─── MATERIAL SUPPLIED

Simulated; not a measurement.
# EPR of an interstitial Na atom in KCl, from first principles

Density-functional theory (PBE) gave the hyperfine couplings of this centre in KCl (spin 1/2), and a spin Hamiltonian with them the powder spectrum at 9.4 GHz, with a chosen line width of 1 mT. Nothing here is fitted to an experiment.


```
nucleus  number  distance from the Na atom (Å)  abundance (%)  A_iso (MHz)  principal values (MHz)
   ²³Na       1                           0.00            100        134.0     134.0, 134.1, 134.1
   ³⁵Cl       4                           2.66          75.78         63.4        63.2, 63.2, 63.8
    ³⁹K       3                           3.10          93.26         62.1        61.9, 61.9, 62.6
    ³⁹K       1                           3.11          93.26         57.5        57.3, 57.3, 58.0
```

──────

In the answer, the lines from the first line of the data above through the line containing "# EPR of an" must appear exactly as written, with nothing else.

WRITTEN SOLUTION –
Simulated; not a measurement.
# EPR of an interstitial Na atom in KCl, from first principles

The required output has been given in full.